# Brief
With nothing left out, give the data back exactly.

# Information supplied
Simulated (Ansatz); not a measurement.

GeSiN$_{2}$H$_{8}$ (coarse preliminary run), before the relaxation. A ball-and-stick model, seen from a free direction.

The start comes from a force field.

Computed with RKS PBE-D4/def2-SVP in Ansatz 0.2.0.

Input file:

# Solution
Simulated (Ansatz); not a measurement.

GeSiN$_{2}$H$_{8}$ (coarse preliminary run), before the relaxation. A ball-and-stick model, seen from a free direction.

The start comes from a force field.

Computed with RKS PBE-D4/def2-SVP in Ansatz 0.2.0.

Input file:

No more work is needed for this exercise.